**Record extracts**
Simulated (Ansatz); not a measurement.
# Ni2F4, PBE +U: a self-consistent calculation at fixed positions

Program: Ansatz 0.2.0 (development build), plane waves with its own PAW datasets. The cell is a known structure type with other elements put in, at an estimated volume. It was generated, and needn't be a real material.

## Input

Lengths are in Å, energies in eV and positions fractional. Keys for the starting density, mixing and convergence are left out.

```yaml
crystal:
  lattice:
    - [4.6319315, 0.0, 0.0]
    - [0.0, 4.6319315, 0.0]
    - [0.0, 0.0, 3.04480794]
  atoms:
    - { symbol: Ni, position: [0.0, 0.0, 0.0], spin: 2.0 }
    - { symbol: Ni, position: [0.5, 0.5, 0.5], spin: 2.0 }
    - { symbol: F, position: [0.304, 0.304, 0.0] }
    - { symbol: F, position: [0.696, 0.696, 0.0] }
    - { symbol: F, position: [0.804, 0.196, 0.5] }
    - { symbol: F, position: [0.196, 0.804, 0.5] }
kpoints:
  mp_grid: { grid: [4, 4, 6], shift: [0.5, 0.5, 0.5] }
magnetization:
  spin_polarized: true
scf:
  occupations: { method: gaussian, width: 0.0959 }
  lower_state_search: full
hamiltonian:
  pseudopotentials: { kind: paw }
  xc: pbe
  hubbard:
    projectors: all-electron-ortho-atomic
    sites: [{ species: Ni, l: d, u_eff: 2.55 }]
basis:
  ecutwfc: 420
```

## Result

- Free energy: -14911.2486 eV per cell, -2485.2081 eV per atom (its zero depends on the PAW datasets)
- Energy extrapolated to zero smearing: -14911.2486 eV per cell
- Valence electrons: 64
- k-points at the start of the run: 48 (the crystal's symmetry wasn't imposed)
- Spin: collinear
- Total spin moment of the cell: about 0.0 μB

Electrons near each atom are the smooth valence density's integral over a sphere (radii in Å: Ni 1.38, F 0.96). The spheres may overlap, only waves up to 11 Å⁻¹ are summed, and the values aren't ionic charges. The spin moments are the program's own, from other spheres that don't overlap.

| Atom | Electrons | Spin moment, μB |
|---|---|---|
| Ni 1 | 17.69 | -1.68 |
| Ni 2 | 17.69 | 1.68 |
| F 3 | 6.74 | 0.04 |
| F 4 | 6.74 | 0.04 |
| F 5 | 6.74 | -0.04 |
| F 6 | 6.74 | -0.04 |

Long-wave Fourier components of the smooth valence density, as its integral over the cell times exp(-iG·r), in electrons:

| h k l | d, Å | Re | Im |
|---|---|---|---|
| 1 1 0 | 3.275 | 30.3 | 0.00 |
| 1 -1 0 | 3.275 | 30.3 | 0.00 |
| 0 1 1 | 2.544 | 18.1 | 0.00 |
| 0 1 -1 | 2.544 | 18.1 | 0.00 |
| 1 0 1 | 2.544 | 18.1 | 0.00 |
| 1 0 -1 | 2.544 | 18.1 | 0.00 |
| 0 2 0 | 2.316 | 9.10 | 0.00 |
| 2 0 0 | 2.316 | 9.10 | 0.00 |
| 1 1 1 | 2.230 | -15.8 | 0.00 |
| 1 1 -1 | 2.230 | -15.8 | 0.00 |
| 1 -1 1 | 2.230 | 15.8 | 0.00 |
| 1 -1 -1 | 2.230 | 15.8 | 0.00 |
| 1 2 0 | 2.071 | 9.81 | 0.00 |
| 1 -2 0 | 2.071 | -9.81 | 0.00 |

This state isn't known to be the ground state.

**Assignment**
The response must consist solely of the lines from the first line of the entries through the line containing "- Free energy: -14911.2486", repeated exactly.

**Written response**
Simulated (Ansatz); not a measurement.
# Ni2F4, PBE +U: a self-consistent calculation at fixed positions

Program: Ansatz 0.2.0 (development build), plane waves with its own PAW datasets. The cell is a known structure type with other elements put in, at an estimated volume. It was generated, and needn't be a real material.

## Input

Lengths are in Å, energies in eV and positions fractional. Keys for the starting density, mixing and convergence are left out.

```yaml
crystal:
  lattice:
    - [4.6319315, 0.0, 0.0]
    - [0.0, 4.6319315, 0.0]
    - [0.0, 0.0, 3.04480794]
  atoms:
    - { symbol: Ni, position: [0.0, 0.0, 0.0], spin: 2.0 }
    - { symbol: Ni, position: [0.5, 0.5, 0.5], spin: 2.0 }
    - { symbol: F, position: [0.304, 0.304, 0.0] }
    - { symbol: F, position: [0.696, 0.696, 0.0] }
    - { symbol: F, position: [0.804, 0.196, 0.5] }
    - { symbol: F, position: [0.196, 0.804, 0.5] }
kpoints:
  mp_grid: { grid: [4, 4, 6], shift: [0.5, 0.5, 0.5] }
magnetization:
  spin_polarized: true
scf:
  occupations: { method: gaussian, width: 0.0959 }
  lower_state_search: full
hamiltonian:
  pseudopotentials: { kind: paw }
  xc: pbe
  hubbard:
    projectors: all-electron-ortho-atomic
    sites: [{ species: Ni, l: d, u_eff: 2.55 }]
basis:
  ecutwfc: 420
```

## Result

- Free energy: -14911.2486 eV per cell, -2485.2081 eV per atom (its zero depends on the PAW datasets)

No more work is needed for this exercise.